Below is a block of entries; repeat exactly the lines starting at the line that contains "A convergence study" and ending at the line that contains "Calculation: PBE GGA, VASP's", both included.

# # # #

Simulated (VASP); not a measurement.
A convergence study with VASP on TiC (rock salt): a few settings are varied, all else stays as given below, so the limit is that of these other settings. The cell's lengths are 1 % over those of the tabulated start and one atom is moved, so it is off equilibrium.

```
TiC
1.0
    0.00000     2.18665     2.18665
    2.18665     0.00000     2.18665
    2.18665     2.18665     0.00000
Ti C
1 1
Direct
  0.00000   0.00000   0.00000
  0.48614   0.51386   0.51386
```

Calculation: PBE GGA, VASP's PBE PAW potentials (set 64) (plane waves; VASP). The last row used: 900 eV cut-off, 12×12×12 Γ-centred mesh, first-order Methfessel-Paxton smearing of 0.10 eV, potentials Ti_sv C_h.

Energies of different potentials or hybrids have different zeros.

# # # #

# Solution:
A convergence study with VASP on TiC (rock salt): a few settings are varied, all else stays as given below, so the limit is that of these other settings. The cell's lengths are 1 % over those of the tabulated start and one atom is moved, so it is off equilibrium.

```
TiC
1.0
    0.00000     2.18665     2.18665
    2.18665     0.00000     2.18665
    2.18665     2.18665     0.00000
Ti C
1 1
Direct
  0.00000   0.00000   0.00000
  0.48614   0.51386   0.51386
```

Calculation: PBE GGA, VASP's PBE PAW potentials (set 64) (plane waves; VASP). The last row used: 900 eV cut-off, 12×12×12 Γ-centred mesh, first-order Methfessel-Paxton smearing of 0.10 eV, potentials Ti_sv C_h.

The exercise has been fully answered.